Exercise - When you find the line with "Frames of a" among the records below, reproduce it and each line after it exactly, ending with the line with "Level of theory: Ansatz".

Dataset excerpts -
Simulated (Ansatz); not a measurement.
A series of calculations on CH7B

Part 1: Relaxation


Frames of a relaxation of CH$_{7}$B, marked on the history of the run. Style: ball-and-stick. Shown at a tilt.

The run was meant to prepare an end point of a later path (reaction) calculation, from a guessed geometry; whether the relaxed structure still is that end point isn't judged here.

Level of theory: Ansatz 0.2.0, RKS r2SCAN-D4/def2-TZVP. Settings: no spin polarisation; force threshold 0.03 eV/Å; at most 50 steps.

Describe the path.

Worked solution -
Frames of a relaxation of CH$_{7}$B, marked on the history of the run. Style: ball-and-stick. Shown at a tilt.

The run was meant to prepare an end point of a later path (reaction) calculation, from a guessed geometry; whether the relaxed structure still is that end point isn't judged here.

Level of theory: Ansatz 0.2.0, RKS r2SCAN-D4/def2-TZVP. Settings: no spin polarisation; force threshold 0.03 eV/Å; at most 50 steps.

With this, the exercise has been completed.